-=-=-=-=-
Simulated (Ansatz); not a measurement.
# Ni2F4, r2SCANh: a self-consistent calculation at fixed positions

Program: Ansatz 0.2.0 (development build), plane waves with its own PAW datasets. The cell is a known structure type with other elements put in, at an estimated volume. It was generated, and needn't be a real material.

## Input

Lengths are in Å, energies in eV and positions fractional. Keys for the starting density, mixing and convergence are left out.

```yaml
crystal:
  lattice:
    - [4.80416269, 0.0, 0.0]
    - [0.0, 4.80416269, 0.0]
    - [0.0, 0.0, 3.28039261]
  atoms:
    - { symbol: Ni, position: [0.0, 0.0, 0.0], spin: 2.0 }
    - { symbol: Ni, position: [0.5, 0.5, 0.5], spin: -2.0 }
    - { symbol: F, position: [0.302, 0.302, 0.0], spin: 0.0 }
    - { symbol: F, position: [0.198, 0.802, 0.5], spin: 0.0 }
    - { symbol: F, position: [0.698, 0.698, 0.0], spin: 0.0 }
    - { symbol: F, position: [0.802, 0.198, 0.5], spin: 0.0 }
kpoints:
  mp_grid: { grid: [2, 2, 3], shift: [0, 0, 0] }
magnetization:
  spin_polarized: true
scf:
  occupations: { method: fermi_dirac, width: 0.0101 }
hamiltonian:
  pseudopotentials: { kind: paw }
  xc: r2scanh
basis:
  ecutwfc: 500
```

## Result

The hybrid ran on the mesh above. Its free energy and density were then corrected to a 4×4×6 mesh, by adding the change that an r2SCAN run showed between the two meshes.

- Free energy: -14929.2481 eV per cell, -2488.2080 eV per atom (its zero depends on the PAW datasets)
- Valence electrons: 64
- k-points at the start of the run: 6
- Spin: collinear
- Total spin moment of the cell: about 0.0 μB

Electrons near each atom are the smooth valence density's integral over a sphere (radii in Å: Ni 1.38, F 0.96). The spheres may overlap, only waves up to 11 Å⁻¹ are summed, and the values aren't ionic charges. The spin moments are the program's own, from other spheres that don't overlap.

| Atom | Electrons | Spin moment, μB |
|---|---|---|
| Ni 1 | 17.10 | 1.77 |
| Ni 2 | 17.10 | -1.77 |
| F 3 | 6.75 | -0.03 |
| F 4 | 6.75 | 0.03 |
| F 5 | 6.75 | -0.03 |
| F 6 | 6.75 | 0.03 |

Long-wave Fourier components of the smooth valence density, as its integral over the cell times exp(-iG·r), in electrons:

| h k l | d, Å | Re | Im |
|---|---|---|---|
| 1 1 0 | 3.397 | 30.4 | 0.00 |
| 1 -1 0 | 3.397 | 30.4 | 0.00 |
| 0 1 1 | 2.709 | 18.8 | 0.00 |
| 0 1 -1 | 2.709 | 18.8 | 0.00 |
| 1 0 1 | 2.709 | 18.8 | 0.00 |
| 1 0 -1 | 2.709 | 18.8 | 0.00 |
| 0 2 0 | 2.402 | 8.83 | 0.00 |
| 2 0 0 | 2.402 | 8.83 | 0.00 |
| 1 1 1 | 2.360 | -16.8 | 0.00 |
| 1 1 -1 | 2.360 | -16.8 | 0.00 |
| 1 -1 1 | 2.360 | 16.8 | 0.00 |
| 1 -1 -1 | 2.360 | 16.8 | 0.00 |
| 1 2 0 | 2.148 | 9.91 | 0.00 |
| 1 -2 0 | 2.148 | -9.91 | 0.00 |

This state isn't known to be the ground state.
-=-=-=-=-

- **Required action**
Retype exactly the lines above, from the one with "Long-wave Fourier components" through the one with "2.148 | 9.91 | 0.00 |", inclusive.

- **Exercise solution**
Long-wave Fourier components of the smooth valence density, as its integral over the cell times exp(-iG·r), in electrons:

| h k l | d, Å | Re | Im |
|---|---|---|---|
| 1 1 0 | 3.397 | 30.4 | 0.00 |
| 1 -1 0 | 3.397 | 30.4 | 0.00 |
| 0 1 1 | 2.709 | 18.8 | 0.00 |
| 0 1 -1 | 2.709 | 18.8 | 0.00 |
| 1 0 1 | 2.709 | 18.8 | 0.00 |
| 1 0 -1 | 2.709 | 18.8 | 0.00 |
| 0 2 0 | 2.402 | 8.83 | 0.00 |
| 2 0 0 | 2.402 | 8.83 | 0.00 |
| 1 1 1 | 2.360 | -16.8 | 0.00 |
| 1 1 -1 | 2.360 | -16.8 | 0.00 |
| 1 -1 1 | 2.360 | 16.8 | 0.00 |
| 1 -1 -1 | 2.360 | 16.8 | 0.00 |
| 1 2 0 | 2.148 | 9.91 | 0.00 |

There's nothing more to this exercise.